The data ▸
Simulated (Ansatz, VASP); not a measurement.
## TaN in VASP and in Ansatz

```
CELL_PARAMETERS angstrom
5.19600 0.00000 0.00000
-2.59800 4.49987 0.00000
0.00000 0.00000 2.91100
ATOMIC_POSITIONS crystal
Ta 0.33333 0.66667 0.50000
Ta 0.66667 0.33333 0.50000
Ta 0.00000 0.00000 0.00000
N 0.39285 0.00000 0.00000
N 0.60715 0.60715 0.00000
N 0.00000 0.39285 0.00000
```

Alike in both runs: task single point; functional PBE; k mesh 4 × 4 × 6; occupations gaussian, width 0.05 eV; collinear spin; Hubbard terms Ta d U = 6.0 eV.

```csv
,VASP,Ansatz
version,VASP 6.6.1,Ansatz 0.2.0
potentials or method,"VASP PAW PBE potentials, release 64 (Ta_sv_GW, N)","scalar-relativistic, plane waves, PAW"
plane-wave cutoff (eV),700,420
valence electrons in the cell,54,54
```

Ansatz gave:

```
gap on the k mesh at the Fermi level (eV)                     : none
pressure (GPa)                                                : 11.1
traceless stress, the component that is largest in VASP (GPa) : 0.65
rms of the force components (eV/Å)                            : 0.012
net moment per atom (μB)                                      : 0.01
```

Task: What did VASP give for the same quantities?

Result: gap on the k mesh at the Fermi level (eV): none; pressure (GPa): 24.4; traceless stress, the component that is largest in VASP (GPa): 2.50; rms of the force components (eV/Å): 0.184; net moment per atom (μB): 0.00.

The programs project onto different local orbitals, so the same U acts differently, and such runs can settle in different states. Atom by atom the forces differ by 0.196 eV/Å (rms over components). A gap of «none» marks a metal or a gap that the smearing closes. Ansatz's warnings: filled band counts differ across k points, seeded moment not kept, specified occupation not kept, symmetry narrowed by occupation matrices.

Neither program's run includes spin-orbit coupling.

Task item ▸
Using the data above, transcribe the lines that run from the line with "## TaN in VASP and in Ansatz" to the line with "The programs project", both ends kept, and output nothing else.

Written answer ▸
## TaN in VASP and in Ansatz

```
CELL_PARAMETERS angstrom
5.19600 0.00000 0.00000
-2.59800 4.49987 0.00000
0.00000 0.00000 2.91100
ATOMIC_POSITIONS crystal
Ta 0.33333 0.66667 0.50000
Ta 0.66667 0.33333 0.50000
Ta 0.00000 0.00000 0.00000
N 0.39285 0.00000 0.00000
N 0.60715 0.60715 0.00000
N 0.00000 0.39285 0.00000
```

Alike in both runs: task single point; functional PBE; k mesh 4 × 4 × 6; occupations gaussian, width 0.05 eV; collinear spin; Hubbard terms Ta d U = 6.0 eV.

```csv
,VASP,Ansatz
version,VASP 6.6.1,Ansatz 0.2.0
potentials or method,"VASP PAW PBE potentials, release 64 (Ta_sv_GW, N)","scalar-relativistic, plane waves, PAW"
plane-wave cutoff (eV),700,420
valence electrons in the cell,54,54
```

Ansatz gave:

```
gap on the k mesh at the Fermi level (eV)                     : none
pressure (GPa)                                                : 11.1
traceless stress, the component that is largest in VASP (GPa) : 0.65
rms of the force components (eV/Å)                            : 0.012
net moment per atom (μB)                                      : 0.01
```

Task: What did VASP give for the same quantities?

Result: gap on the k mesh at the Fermi level (eV): none; pressure (GPa): 24.4; traceless stress, the component that is largest in VASP (GPa): 2.50; rms of the force components (eV/Å): 0.184; net moment per atom (μB): 0.00.

The programs project onto different local orbitals, so the same U acts differently, and such runs can settle in different states. Atom by atom the forces differ by 0.196 eV/Å (rms over components). A gap of «none» marks a metal or a gap that the smearing closes. Ansatz's warnings: filled band counts differ across k points, seeded moment not kept, specified occupation not kept, symmetry narrowed by occupation matrices.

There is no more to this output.